Each entry needs to be duplicated exactly.

Input data:
▼

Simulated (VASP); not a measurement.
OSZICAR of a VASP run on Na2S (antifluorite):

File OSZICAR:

▲

Response area:
Simulated (VASP); not a measurement.
OSZICAR of a VASP run on Na2S (antifluorite):

File OSZICAR:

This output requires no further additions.